### Work request
Can you restate the lines of the entries below, word for word, from the first one through the line that includes "# What each method gives for BaMg2Sb2 (P-3m1)"?

Content starts
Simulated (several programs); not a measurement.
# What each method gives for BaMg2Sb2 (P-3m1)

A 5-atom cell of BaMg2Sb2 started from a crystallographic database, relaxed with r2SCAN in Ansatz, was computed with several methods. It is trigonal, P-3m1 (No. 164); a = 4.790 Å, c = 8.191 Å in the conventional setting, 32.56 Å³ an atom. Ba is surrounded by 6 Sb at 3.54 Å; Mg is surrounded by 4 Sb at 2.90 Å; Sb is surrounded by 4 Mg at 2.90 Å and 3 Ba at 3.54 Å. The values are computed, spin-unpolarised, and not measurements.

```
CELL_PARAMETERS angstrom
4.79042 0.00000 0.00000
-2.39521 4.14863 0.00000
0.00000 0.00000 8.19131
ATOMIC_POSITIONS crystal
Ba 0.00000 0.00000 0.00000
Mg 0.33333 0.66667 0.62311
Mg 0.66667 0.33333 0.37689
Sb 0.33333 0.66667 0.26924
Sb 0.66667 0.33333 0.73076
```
Content ends

### Answer area
Simulated (several programs); not a measurement.
# What each method gives for BaMg2Sb2 (P-3m1)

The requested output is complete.